** Opening RECORDED INFORMATION block **
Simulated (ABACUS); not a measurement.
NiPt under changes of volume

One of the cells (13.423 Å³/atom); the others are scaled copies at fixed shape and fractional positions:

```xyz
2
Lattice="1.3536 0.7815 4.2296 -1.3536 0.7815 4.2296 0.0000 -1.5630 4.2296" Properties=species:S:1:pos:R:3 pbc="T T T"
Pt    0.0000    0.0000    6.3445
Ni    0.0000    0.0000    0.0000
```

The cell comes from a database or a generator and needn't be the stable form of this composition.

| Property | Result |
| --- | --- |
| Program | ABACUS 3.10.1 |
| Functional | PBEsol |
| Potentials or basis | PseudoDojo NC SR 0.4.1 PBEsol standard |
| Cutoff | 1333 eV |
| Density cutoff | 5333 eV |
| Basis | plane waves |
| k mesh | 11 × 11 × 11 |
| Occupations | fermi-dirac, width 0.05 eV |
** Closing RECORDED INFORMATION block **

** EXERCISE **
From the listing above, repeat exactly the lines starting at the line that includes "cutoff | 5333 eV |" and ending at the line that includes "11 × 11 × 11 |", with nothing outside that span.

** EXERCISE RESPONSE **
| Density cutoff | 5333 eV |
| Basis | plane waves |
| k mesh | 11 × 11 × 11 |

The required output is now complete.